WORK INSTRUCTION:
Beginning with the first line below, please restate each line exactly, down to and including the line containing "Question: Does y".

INFORMATION PROVIDED:
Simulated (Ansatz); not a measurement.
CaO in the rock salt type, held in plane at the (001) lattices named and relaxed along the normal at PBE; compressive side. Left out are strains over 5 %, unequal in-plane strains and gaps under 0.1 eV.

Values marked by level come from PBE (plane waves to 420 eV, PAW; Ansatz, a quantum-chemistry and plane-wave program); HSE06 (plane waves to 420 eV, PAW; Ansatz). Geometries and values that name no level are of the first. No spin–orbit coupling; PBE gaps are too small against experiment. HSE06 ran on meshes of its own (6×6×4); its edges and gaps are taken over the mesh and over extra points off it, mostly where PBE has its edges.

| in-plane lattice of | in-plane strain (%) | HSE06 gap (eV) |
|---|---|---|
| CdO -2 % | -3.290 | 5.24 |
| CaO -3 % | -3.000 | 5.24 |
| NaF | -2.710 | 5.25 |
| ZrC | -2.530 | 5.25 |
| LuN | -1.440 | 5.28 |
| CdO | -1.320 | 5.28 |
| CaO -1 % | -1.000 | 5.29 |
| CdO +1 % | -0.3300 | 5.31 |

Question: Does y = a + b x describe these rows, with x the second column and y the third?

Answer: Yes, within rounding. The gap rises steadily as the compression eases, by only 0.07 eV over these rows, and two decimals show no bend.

EXPECTED ANSWER:
Simulated (Ansatz); not a measurement.
CaO in the rock salt type, held in plane at the (001) lattices named and relaxed along the normal at PBE; compressive side. Left out are strains over 5 %, unequal in-plane strains and gaps under 0.1 eV.

Values marked by level come from PBE (plane waves to 420 eV, PAW; Ansatz, a quantum-chemistry and plane-wave program); HSE06 (plane waves to 420 eV, PAW; Ansatz). Geometries and values that name no level are of the first. No spin–orbit coupling; PBE gaps are too small against experiment. HSE06 ran on meshes of its own (6×6×4); its edges and gaps are taken over the mesh and over extra points off it, mostly where PBE has its edges.

| in-plane lattice of | in-plane strain (%) | HSE06 gap (eV) |
|---|---|---|
| CdO -2 % | -3.290 | 5.24 |
| CaO -3 % | -3.000 | 5.24 |
| NaF | -2.710 | 5.25 |
| ZrC | -2.530 | 5.25 |
| LuN | -1.440 | 5.28 |
| CdO | -1.320 | 5.28 |
| CaO -1 % | -1.000 | 5.29 |
| CdO +1 % | -0.3300 | 5.31 |

Question: Does y = a + b x describe these rows, with x the second column and y the third?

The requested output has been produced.